• **STUDY MATERIAL**:
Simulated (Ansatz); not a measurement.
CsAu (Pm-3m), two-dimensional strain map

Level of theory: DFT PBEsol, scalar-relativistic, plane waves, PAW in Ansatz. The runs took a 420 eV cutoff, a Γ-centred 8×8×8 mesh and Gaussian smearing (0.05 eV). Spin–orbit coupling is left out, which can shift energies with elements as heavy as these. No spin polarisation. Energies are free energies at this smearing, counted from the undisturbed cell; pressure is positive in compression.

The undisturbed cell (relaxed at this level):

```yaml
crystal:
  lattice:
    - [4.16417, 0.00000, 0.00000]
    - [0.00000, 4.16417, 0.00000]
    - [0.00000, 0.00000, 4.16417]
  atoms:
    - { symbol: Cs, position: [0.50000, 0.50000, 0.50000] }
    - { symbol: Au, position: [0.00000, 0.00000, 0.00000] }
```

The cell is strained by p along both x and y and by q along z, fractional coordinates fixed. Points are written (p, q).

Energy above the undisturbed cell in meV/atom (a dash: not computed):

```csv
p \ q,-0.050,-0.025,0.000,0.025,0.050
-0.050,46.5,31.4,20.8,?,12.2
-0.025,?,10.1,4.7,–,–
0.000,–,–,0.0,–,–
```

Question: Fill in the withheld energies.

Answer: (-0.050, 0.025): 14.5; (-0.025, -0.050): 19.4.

• **TASK ITEM**:
The full listing above should be restated word for word.

• **RESULT**:
Simulated (Ansatz); not a measurement.
CsAu (Pm-3m), two-dimensional strain map

Level of theory: DFT PBEsol, scalar-relativistic, plane waves, PAW in Ansatz. The runs took a 420 eV cutoff, a Γ-centred 8×8×8 mesh and Gaussian smearing (0.05 eV). Spin–orbit coupling is left out, which can shift energies with elements as heavy as these. No spin polarisation. Energies are free energies at this smearing, counted from the undisturbed cell; pressure is positive in compression.

The undisturbed cell (relaxed at this level):

```yaml
crystal:
  lattice:
    - [4.16417, 0.00000, 0.00000]
    - [0.00000, 4.16417, 0.00000]
    - [0.00000, 0.00000, 4.16417]
  atoms:
    - { symbol: Cs, position: [0.50000, 0.50000, 0.50000] }
    - { symbol: Au, position: [0.00000, 0.00000, 0.00000] }
```

The cell is strained by p along both x and y and by q along z, fractional coordinates fixed. Points are written (p, q).

Energy above the undisturbed cell in meV/atom (a dash: not computed):

```csv
p \ q,-0.050,-0.025,0.000,0.025,0.050
-0.050,46.5,31.4,20.8,?,12.2
-0.025,?,10.1,4.7,–,–
0.000,–,–,0.0,–,–
```

Question: Fill in the withheld energies.

Answer: (-0.050, 0.025): 14.5; (-0.025, -0.050): 19.4.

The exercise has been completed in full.